*** Opening of EXTRACTED MATERIAL ***
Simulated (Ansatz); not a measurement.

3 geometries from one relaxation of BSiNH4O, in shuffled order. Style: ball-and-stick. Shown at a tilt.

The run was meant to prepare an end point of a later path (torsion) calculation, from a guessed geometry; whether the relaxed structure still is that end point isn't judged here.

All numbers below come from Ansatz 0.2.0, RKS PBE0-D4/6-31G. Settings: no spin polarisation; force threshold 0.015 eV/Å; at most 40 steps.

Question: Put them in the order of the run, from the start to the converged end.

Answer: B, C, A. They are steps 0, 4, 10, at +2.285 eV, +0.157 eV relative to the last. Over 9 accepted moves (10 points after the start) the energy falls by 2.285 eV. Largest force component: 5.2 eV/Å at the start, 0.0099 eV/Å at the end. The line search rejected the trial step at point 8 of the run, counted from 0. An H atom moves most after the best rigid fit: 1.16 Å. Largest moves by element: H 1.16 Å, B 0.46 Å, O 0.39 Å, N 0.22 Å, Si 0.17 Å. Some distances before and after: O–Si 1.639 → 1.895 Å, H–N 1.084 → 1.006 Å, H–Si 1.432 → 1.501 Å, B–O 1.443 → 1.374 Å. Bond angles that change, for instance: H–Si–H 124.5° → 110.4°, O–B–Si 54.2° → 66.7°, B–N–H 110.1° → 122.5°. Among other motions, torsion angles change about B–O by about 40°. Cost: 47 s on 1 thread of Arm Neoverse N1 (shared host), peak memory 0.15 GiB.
*** Close of EXTRACTED MATERIAL ***

REQUIRED ACTION
Transcribe the records above exactly, beginning at the line that contains "The run was" and ending with the line that contains "All numbers below", both included, and nothing else.

EXERCISE SOLUTION
The run was meant to prepare an end point of a later path (torsion) calculation, from a guessed geometry; whether the relaxed structure still is that end point isn't judged here.

All numbers below come from Ansatz 0.2.0, RKS PBE0-D4/6-31G. Settings: no spin polarisation; force threshold 0.015 eV/Å; at most 40 steps.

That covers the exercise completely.